= Exercise =
The data shown below should all be retyped exactly.

========================================

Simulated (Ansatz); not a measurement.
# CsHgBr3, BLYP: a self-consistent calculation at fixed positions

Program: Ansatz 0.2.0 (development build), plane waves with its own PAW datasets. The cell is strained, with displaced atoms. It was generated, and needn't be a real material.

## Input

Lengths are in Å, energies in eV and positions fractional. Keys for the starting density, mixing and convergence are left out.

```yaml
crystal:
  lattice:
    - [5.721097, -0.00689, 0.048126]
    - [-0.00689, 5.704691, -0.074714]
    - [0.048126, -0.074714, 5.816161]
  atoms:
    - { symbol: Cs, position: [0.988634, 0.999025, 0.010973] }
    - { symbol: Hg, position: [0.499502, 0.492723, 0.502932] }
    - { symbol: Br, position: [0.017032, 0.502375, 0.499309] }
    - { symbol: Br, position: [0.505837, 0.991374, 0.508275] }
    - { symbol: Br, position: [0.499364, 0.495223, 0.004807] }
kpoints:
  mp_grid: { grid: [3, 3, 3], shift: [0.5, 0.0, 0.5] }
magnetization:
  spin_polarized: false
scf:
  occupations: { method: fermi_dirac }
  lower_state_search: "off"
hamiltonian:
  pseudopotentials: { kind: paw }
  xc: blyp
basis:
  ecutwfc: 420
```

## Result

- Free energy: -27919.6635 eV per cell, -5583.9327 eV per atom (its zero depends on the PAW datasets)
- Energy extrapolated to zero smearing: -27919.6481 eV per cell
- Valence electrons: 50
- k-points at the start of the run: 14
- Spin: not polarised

========================================

= Response box =
Simulated (Ansatz); not a measurement.
# CsHgBr3, BLYP: a self-consistent calculation at fixed positions

Program: Ansatz 0.2.0 (development build), plane waves with its own PAW datasets. The cell is strained, with displaced atoms. It was generated, and needn't be a real material.

## Input

Lengths are in Å, energies in eV and positions fractional. Keys for the starting density, mixing and convergence are left out.

```yaml
crystal:
  lattice:
    - [5.721097, -0.00689, 0.048126]
    - [-0.00689, 5.704691, -0.074714]
    - [0.048126, -0.074714, 5.816161]
  atoms:
    - { symbol: Cs, position: [0.988634, 0.999025, 0.010973] }
    - { symbol: Hg, position: [0.499502, 0.492723, 0.502932] }
    - { symbol: Br, position: [0.017032, 0.502375, 0.499309] }
    - { symbol: Br, position: [0.505837, 0.991374, 0.508275] }
    - { symbol: Br, position: [0.499364, 0.495223, 0.004807] }
kpoints:
  mp_grid: { grid: [3, 3, 3], shift: [0.5, 0.0, 0.5] }
magnetization:
  spin_polarized: false
scf:
  occupations: { method: fermi_dirac }
  lower_state_search: "off"
hamiltonian:
  pseudopotentials: { kind: paw }
  xc: blyp
basis:
  ecutwfc: 420
```

## Result

- Free energy: -27919.6635 eV per cell, -5583.9327 eV per atom (its zero depends on the PAW datasets)
- Energy extrapolated to zero smearing: -27919.6481 eV per cell
- Valence electrons: 50
- k-points at the start of the run: 14
- Spin: not polarised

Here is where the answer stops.